## Work task
Go through the records line by line from the top and repeat each one exactly, ending with the line that contains "# GaN (honeycomb".

## Entries shown
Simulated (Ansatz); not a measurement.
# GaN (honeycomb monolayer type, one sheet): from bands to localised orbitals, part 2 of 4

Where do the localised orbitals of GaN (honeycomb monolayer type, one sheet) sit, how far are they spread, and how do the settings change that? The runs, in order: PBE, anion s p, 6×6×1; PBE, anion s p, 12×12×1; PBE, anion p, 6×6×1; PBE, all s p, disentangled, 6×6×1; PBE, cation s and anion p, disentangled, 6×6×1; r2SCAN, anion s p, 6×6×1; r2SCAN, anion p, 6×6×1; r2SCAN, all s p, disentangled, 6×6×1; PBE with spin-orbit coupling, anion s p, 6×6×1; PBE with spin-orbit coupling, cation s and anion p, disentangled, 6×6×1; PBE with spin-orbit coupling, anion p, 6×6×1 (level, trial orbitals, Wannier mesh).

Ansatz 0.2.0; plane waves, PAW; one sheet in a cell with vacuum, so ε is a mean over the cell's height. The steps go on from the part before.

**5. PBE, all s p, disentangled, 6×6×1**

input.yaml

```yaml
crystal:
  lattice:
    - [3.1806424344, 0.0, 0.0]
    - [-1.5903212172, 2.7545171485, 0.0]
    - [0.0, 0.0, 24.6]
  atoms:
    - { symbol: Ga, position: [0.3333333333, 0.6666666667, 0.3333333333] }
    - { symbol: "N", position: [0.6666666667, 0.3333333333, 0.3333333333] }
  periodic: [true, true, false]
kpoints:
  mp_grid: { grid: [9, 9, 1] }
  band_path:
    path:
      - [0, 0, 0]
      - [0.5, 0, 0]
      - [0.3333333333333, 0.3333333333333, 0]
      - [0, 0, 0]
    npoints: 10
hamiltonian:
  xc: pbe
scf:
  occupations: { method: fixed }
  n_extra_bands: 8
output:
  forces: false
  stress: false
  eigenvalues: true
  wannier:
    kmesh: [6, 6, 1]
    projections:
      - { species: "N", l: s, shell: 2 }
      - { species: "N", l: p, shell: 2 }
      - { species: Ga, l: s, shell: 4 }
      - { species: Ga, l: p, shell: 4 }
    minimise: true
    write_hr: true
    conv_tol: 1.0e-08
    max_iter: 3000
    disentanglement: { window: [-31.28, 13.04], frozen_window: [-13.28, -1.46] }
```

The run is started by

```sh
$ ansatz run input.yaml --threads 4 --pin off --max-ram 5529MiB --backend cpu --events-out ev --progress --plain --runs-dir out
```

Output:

## Written answer
Simulated (Ansatz); not a measurement.
# GaN (honeycomb monolayer type, one sheet): from bands to localised orbitals, part 2 of 4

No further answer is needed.